## WORK TASK
Copy exactly the lines from the start of the data below through the one that carries "ROHF/aug-cc-pVDZ (run 1)**", and only those.

+++ EXTRACTED ENTRIES +++

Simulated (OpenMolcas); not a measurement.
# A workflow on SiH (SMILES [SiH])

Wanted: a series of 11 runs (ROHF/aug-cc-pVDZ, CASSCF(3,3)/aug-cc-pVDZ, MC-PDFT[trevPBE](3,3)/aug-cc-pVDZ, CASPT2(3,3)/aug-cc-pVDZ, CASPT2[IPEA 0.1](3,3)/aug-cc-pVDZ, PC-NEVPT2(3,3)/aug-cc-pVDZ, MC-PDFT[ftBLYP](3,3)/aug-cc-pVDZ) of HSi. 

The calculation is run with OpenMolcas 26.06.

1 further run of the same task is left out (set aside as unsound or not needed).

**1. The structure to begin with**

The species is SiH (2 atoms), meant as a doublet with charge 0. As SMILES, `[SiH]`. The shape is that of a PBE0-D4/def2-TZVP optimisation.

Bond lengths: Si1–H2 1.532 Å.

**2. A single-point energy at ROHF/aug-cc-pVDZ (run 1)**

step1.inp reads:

+++

## ANSWER BOX
Simulated (OpenMolcas); not a measurement.
# A workflow on SiH (SMILES [SiH])

Wanted: a series of 11 runs (ROHF/aug-cc-pVDZ, CASSCF(3,3)/aug-cc-pVDZ, MC-PDFT[trevPBE](3,3)/aug-cc-pVDZ, CASPT2(3,3)/aug-cc-pVDZ, CASPT2[IPEA 0.1](3,3)/aug-cc-pVDZ, PC-NEVPT2(3,3)/aug-cc-pVDZ, MC-PDFT[ftBLYP](3,3)/aug-cc-pVDZ) of HSi. 

The calculation is run with OpenMolcas 26.06.

1 further run of the same task is left out (set aside as unsound or not needed).

**1. The structure to begin with**

The species is SiH (2 atoms), meant as a doublet with charge 0. As SMILES, `[SiH]`. The shape is that of a PBE0-D4/def2-TZVP optimisation.

Bond lengths: Si1–H2 1.532 Å.

**2. A single-point energy at ROHF/aug-cc-pVDZ (run 1)**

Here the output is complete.